#### [Exercise data]
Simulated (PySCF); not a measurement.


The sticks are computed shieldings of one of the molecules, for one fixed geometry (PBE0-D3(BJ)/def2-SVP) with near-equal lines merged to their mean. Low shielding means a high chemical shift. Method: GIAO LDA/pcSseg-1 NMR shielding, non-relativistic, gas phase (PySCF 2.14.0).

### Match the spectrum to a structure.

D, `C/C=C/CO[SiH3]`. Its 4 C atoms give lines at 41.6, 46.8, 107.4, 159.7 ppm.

#### [Work task]
Retype the whole listing above exactly as it appears.

#### [Answer area]
Simulated (PySCF); not a measurement.


The sticks are computed shieldings of one of the molecules, for one fixed geometry (PBE0-D3(BJ)/def2-SVP) with near-equal lines merged to their mean. Low shielding means a high chemical shift. Method: GIAO LDA/pcSseg-1 NMR shielding, non-relativistic, gas phase (PySCF 2.14.0).

### Match the spectrum to a structure.

D, `C/C=C/CO[SiH3]`. Its 4 C atoms give lines at 41.6, 46.8, 107.4, 159.7 ppm.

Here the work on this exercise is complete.